Work request >> All lines between the start of the listing below and the line containing "How does a plane-wave", inclusive, must be repeated exactly.

Dataset content >>
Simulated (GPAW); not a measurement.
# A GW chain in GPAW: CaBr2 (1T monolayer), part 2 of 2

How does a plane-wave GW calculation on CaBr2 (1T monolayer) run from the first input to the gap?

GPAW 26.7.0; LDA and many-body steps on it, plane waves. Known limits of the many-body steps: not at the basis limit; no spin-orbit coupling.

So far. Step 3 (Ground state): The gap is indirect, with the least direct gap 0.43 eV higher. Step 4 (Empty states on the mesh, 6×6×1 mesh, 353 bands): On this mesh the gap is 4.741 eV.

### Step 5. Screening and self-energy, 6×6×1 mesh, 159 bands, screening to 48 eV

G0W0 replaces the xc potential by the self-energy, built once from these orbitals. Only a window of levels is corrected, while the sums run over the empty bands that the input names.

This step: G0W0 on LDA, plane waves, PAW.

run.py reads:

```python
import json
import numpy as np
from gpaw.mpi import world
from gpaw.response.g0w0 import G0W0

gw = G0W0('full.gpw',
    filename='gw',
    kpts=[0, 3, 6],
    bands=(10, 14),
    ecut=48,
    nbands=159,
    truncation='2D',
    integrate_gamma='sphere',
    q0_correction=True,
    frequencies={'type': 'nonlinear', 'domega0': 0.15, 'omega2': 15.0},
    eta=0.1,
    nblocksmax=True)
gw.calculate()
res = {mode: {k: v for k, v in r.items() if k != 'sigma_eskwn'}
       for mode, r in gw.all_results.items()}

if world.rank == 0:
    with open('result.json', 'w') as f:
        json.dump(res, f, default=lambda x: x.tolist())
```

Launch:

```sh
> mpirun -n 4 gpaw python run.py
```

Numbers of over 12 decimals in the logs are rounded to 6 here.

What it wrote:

Worked solution >>
Simulated (GPAW); not a measurement.
# A GW chain in GPAW: CaBr2 (1T monolayer), part 2 of 2

How does a plane-wave GW calculation on CaBr2 (1T monolayer) run from the first input to the gap?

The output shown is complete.